Work task>
Word for word, return the lines from the top of the listing to the line containing "The structure derives", both ends included, and no others.

=== Records shown ===

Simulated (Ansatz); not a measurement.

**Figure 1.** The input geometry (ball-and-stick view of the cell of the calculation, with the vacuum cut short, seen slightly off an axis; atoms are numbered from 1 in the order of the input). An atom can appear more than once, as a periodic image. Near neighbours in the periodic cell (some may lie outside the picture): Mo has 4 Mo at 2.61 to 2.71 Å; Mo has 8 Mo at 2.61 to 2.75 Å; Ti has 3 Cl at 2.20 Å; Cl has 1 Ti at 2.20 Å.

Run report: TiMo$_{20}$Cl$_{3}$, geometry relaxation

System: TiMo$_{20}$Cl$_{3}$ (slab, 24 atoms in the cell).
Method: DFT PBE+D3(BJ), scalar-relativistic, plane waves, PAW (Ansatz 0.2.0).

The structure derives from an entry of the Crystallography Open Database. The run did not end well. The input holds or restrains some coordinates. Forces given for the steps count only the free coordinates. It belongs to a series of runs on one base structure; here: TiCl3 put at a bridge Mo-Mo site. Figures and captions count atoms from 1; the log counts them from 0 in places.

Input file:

===

Your solution>
Simulated (Ansatz); not a measurement.

**Figure 1.** The input geometry (ball-and-stick view of the cell of the calculation, with the vacuum cut short, seen slightly off an axis; atoms are numbered from 1 in the order of the input). An atom can appear more than once, as a periodic image. Near neighbours in the periodic cell (some may lie outside the picture): Mo has 4 Mo at 2.61 to 2.71 Å; Mo has 8 Mo at 2.61 to 2.75 Å; Ti has 3 Cl at 2.20 Å; Cl has 1 Ti at 2.20 Å.

Run report: TiMo$_{20}$Cl$_{3}$, geometry relaxation

System: TiMo$_{20}$Cl$_{3}$ (slab, 24 atoms in the cell).
Method: DFT PBE+D3(BJ), scalar-relativistic, plane waves, PAW (Ansatz 0.2.0).

The structure derives from an entry of the Crystallography Open Database. The run did not end well. The input holds or restrains some coordinates. Forces given for the steps count only the free coordinates. It belongs to a series of runs on one base structure; here: TiCl3 put at a bridge Mo-Mo site. Figures and captions count atoms from 1; the log counts them from 0 in places.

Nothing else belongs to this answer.